== Data shown ==
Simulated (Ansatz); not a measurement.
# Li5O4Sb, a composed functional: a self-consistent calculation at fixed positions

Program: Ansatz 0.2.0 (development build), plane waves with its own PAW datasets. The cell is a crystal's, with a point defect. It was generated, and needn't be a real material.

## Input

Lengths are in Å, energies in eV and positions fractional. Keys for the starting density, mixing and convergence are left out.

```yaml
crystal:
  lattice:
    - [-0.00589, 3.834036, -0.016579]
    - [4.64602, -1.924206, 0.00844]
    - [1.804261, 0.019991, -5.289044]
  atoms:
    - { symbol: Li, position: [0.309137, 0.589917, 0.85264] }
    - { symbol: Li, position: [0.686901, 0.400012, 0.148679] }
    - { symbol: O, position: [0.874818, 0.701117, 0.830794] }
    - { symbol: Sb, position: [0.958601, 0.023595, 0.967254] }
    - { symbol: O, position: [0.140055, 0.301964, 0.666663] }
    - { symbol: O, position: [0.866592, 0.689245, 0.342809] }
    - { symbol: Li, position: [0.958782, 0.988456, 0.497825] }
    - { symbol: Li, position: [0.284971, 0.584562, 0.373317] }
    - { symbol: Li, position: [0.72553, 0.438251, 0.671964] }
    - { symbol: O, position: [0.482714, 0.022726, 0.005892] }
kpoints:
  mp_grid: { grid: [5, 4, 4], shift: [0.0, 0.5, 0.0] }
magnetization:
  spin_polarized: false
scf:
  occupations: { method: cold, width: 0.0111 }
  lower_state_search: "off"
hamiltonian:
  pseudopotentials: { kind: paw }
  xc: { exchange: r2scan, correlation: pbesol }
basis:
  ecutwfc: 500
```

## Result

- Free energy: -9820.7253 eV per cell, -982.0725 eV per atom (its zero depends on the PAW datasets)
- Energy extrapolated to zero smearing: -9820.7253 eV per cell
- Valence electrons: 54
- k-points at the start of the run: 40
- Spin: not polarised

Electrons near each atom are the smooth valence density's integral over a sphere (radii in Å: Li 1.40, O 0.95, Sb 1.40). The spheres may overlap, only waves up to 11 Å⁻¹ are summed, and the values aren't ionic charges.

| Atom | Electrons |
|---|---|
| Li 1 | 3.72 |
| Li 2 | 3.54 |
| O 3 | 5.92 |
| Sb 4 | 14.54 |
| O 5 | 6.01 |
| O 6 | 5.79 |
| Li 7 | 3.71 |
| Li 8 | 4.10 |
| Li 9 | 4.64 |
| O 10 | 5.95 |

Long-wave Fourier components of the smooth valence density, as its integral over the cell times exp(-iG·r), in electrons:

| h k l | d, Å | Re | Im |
===

Everything from the line containing "- Energy extrapolated" through the line containing "- Spin: not polarised" in the material above should be retyped exactly, both ends included, and nothing more.

Your solution
- Energy extrapolated to zero smearing: -9820.7253 eV per cell
- Valence electrons: 54
- k-points at the start of the run: 40
- Spin: not polarised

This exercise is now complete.